▼

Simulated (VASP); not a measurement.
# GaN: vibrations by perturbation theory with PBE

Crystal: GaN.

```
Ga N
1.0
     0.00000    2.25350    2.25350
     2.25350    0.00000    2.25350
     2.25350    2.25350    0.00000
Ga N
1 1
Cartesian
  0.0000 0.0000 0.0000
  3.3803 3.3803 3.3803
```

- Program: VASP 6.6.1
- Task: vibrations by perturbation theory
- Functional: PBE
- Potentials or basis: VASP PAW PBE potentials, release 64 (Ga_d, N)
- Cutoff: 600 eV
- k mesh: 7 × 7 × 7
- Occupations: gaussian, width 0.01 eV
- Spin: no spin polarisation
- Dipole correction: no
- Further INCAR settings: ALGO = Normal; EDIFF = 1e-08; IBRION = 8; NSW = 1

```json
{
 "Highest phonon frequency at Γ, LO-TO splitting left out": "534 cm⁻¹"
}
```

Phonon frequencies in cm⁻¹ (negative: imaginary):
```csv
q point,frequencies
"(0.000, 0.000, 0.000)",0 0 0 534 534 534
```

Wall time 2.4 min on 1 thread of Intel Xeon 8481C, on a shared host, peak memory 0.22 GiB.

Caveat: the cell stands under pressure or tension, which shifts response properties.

▲

→ Task item:
Exact transcription of the records is all that is wanted.

→ Task solution:
Simulated (VASP); not a measurement.
# GaN: vibrations by perturbation theory with PBE

Crystal: GaN.

```
Ga N
1.0
     0.00000    2.25350    2.25350
     2.25350    0.00000    2.25350
     2.25350    2.25350    0.00000
Ga N
1 1
Cartesian
  0.0000 0.0000 0.0000
  3.3803 3.3803 3.3803
```

- Program: VASP 6.6.1
- Task: vibrations by perturbation theory
- Functional: PBE
- Potentials or basis: VASP PAW PBE potentials, release 64 (Ga_d, N)
- Cutoff: 600 eV
- k mesh: 7 × 7 × 7
- Occupations: gaussian, width 0.01 eV
- Spin: no spin polarisation
- Dipole correction: no
- Further INCAR settings: ALGO = Normal; EDIFF = 1e-08; IBRION = 8; NSW = 1

```json
{
 "Highest phonon frequency at Γ, LO-TO splitting left out": "534 cm⁻¹"
}
```

Phonon frequencies in cm⁻¹ (negative: imaginary):
```csv
q point,frequencies
"(0.000, 0.000, 0.000)",0 0 0 534 534 534
```

Wall time 2.4 min on 1 thread of Intel Xeon 8481C, on a shared host, peak memory 0.22 GiB.

Caveat: the cell stands under pressure or tension, which shifts response properties.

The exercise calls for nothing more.